**Provided material**
•••

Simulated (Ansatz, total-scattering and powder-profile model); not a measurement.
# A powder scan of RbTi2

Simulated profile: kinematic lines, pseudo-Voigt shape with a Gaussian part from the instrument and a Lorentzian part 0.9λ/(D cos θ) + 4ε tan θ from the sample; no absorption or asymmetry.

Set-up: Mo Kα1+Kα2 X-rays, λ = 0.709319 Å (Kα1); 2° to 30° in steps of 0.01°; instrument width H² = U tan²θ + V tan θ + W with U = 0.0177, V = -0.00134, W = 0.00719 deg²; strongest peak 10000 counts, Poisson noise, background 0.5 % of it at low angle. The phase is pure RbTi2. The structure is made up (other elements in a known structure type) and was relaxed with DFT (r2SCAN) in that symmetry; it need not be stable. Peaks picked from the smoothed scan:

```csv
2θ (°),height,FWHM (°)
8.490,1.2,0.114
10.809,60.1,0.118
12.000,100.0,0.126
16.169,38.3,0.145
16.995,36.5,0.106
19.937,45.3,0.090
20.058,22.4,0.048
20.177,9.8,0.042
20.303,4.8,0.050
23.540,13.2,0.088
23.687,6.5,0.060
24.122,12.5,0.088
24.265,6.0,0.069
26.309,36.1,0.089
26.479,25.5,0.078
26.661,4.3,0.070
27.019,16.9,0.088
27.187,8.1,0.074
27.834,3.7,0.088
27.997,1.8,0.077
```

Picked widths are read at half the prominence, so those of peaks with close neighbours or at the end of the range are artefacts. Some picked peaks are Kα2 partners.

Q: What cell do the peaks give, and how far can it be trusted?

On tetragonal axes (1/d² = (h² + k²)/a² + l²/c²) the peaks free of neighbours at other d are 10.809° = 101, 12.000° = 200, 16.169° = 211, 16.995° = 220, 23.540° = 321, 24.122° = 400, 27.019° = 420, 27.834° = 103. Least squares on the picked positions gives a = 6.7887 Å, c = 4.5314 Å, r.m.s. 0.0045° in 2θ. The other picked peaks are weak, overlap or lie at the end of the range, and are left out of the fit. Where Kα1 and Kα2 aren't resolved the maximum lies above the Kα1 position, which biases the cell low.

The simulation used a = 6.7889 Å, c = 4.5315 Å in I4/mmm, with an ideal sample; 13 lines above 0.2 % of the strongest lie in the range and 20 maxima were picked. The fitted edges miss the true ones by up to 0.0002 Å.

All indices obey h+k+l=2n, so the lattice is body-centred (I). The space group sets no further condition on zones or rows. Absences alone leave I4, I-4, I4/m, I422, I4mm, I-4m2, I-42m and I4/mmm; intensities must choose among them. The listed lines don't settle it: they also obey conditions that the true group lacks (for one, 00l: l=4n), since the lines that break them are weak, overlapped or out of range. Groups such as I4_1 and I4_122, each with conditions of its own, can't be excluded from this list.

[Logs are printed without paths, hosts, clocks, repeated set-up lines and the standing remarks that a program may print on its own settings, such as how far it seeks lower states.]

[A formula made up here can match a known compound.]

•••

Retype the entries above exactly, but only from the line containing "Set-up: Mo Kα1+Kα2" through the line containing "On tetragonal axes", both included.

Set-up: Mo Kα1+Kα2 X-rays, λ = 0.709319 Å (Kα1); 2° to 30° in steps of 0.01°; instrument width H² = U tan²θ + V tan θ + W with U = 0.0177, V = -0.00134, W = 0.00719 deg²; strongest peak 10000 counts, Poisson noise, background 0.5 % of it at low angle. The phase is pure RbTi2. The structure is made up (other elements in a known structure type) and was relaxed with DFT (r2SCAN) in that symmetry; it need not be stable. Peaks picked from the smoothed scan:

```csv
2θ (°),height,FWHM (°)
8.490,1.2,0.114
10.809,60.1,0.118
12.000,100.0,0.126
16.169,38.3,0.145
16.995,36.5,0.106
19.937,45.3,0.090
20.058,22.4,0.048
20.177,9.8,0.042
20.303,4.8,0.050
23.540,13.2,0.088
23.687,6.5,0.060
24.122,12.5,0.088
24.265,6.0,0.069
26.309,36.1,0.089
26.479,25.5,0.078
26.661,4.3,0.070
27.019,16.9,0.088
27.187,8.1,0.074
27.834,3.7,0.088
27.997,1.8,0.077
```

Picked widths are read at half the prominence, so those of peaks with close neighbours or at the end of the range are artefacts. Some picked peaks are Kα2 partners.

Q: What cell do the peaks give, and how far can it be trusted?

On tetragonal axes (1/d² = (h² + k²)/a² + l²/c²) the peaks free of neighbours at other d are 10.809° = 101, 12.000° = 200, 16.169° = 211, 16.995° = 220, 23.540° = 321, 24.122° = 400, 27.019° = 420, 27.834° = 103. Least squares on the picked positions gives a = 6.7887 Å, c = 4.5314 Å, r.m.s. 0.0045° in 2θ. The other picked peaks are weak, overlap or lie at the end of the range, and are left out of the fit. Where Kα1 and Kα2 aren't resolved the maximum lies above the Kα1 position, which biases the cell low.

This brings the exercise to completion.